Word for word, restate the lines of the data from the first through the one containing "0.4728 | 0.400 |", and nothing else.

Records provided:
————————
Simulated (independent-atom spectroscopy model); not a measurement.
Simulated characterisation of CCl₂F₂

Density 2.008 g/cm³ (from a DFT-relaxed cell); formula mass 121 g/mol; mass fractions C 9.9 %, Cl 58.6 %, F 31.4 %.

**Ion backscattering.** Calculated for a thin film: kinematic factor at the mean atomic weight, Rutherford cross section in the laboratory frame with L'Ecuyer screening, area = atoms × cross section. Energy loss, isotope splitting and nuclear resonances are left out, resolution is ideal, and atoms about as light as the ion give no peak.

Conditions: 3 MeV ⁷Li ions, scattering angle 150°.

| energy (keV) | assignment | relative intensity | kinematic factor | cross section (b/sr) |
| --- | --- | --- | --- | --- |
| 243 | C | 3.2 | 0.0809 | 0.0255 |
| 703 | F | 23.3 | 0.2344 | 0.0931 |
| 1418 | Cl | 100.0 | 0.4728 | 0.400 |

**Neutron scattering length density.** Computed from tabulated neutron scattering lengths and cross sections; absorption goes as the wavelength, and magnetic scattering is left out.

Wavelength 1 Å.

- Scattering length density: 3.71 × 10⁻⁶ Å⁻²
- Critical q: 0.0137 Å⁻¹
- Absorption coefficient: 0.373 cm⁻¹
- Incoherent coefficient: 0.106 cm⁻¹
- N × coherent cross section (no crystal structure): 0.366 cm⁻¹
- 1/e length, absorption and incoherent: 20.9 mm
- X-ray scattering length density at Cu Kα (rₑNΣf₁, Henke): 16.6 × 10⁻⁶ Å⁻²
————————

Worked solution:
Simulated (independent-atom spectroscopy model); not a measurement.
Simulated characterisation of CCl₂F₂

Density 2.008 g/cm³ (from a DFT-relaxed cell); formula mass 121 g/mol; mass fractions C 9.9 %, Cl 58.6 %, F 31.4 %.

**Ion backscattering.** Calculated for a thin film: kinematic factor at the mean atomic weight, Rutherford cross section in the laboratory frame with L'Ecuyer screening, area = atoms × cross section. Energy loss, isotope splitting and nuclear resonances are left out, resolution is ideal, and atoms about as light as the ion give no peak.

Conditions: 3 MeV ⁷Li ions, scattering angle 150°.

| energy (keV) | assignment | relative intensity | kinematic factor | cross section (b/sr) |
| --- | --- | --- | --- | --- |
| 243 | C | 3.2 | 0.0809 | 0.0255 |
| 703 | F | 23.3 | 0.2344 | 0.0931 |
| 1418 | Cl | 100.0 | 0.4728 | 0.400 |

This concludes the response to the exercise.